### Data supplied:

Start of Block

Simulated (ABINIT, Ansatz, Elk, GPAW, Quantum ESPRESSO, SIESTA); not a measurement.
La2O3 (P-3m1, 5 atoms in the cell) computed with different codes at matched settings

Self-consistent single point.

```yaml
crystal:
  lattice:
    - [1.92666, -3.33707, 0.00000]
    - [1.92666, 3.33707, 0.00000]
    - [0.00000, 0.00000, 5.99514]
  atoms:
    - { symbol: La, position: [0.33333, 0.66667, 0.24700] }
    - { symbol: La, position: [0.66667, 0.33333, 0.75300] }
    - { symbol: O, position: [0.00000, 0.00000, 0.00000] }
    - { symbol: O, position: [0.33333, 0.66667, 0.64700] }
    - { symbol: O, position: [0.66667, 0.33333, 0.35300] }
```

End of Block

### Work request:
Go back to the listing above and please repeat it exactly.

### Written response:
Simulated (ABINIT, Ansatz, Elk, GPAW, Quantum ESPRESSO, SIESTA); not a measurement.
La2O3 (P-3m1, 5 atoms in the cell) computed with different codes at matched settings

Self-consistent single point.

```yaml
crystal:
  lattice:
    - [1.92666, -3.33707, 0.00000]
    - [1.92666, 3.33707, 0.00000]
    - [0.00000, 0.00000, 5.99514]
  atoms:
    - { symbol: La, position: [0.33333, 0.66667, 0.24700] }
    - { symbol: La, position: [0.66667, 0.33333, 0.75300] }
    - { symbol: O, position: [0.00000, 0.00000, 0.00000] }
    - { symbol: O, position: [0.33333, 0.66667, 0.64700] }
    - { symbol: O, position: [0.66667, 0.33333, 0.35300] }
```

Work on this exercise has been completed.